STORED DATA:
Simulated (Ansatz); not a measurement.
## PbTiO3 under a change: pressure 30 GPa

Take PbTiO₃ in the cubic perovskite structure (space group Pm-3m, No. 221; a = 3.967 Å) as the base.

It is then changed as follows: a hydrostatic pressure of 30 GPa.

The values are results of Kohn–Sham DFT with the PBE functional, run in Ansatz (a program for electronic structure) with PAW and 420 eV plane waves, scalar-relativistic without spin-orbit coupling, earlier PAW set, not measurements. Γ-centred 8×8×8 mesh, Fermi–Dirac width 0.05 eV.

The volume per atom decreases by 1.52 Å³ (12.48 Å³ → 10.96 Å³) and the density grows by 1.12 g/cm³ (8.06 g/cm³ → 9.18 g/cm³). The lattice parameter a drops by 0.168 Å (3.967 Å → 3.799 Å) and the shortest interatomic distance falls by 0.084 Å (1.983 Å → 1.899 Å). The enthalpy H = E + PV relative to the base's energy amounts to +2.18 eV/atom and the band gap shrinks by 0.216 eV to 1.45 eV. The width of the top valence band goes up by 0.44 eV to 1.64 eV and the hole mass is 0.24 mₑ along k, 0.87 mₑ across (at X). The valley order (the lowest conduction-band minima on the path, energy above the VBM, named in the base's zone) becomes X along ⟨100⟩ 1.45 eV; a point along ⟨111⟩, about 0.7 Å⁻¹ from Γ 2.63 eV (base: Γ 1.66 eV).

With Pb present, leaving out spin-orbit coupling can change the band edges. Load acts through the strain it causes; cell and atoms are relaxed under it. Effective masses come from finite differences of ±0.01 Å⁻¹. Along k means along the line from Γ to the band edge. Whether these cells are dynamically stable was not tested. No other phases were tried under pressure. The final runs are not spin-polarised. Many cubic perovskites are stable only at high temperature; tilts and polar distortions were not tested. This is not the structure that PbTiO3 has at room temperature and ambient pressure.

REQUIREMENT: Up to and including the line with "The values are", repeat the entries exactly, beginning at their first line.

PROBLEM SOLUTION:
Simulated (Ansatz); not a measurement.
## PbTiO3 under a change: pressure 30 GPa

Take PbTiO₃ in the cubic perovskite structure (space group Pm-3m, No. 221; a = 3.967 Å) as the base.

It is then changed as follows: a hydrostatic pressure of 30 GPa.

The values are results of Kohn–Sham DFT with the PBE functional, run in Ansatz (a program for electronic structure) with PAW and 420 eV plane waves, scalar-relativistic without spin-orbit coupling, earlier PAW set, not measurements. Γ-centred 8×8×8 mesh, Fermi–Dirac width 0.05 eV.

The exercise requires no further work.